# Record extracts
= Beginning of Section =

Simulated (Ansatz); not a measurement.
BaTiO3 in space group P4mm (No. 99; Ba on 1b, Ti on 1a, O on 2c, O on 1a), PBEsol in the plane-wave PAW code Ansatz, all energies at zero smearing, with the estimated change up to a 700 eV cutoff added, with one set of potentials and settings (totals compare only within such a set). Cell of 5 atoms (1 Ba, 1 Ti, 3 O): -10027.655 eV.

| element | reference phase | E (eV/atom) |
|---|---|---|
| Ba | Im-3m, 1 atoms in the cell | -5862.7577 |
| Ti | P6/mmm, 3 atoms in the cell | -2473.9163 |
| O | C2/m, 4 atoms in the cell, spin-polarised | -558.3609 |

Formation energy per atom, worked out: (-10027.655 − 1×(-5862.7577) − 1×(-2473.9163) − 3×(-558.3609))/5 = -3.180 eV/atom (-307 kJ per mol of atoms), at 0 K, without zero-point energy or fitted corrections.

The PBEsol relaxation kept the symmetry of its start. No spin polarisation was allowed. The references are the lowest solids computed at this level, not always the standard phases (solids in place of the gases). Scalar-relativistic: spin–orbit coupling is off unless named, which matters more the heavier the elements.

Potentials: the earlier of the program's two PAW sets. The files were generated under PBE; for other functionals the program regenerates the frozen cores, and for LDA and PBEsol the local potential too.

= End of Section =

Your output must be the lines of the material above, from the first through the line that contains "The PBEsol relaxation", copied exactly. Include both endpoints and nothing else.

# Answer area
Simulated (Ansatz); not a measurement.
BaTiO3 in space group P4mm (No. 99; Ba on 1b, Ti on 1a, O on 2c, O on 1a), PBEsol in the plane-wave PAW code Ansatz, all energies at zero smearing, with the estimated change up to a 700 eV cutoff added, with one set of potentials and settings (totals compare only within such a set). Cell of 5 atoms (1 Ba, 1 Ti, 3 O): -10027.655 eV.

| element | reference phase | E (eV/atom) |
|---|---|---|
| Ba | Im-3m, 1 atoms in the cell | -5862.7577 |
| Ti | P6/mmm, 3 atoms in the cell | -2473.9163 |
| O | C2/m, 4 atoms in the cell, spin-polarised | -558.3609 |

Formation energy per atom, worked out: (-10027.655 − 1×(-5862.7577) − 1×(-2473.9163) − 3×(-558.3609))/5 = -3.180 eV/atom (-307 kJ per mol of atoms), at 0 K, without zero-point energy or fitted corrections.

The PBEsol relaxation kept the symmetry of its start. No spin polarisation was allowed. The references are the lowest solids computed at this level, not always the standard phases (solids in place of the gases). Scalar-relativistic: spin–orbit coupling is off unless named, which matters more the heavier the elements.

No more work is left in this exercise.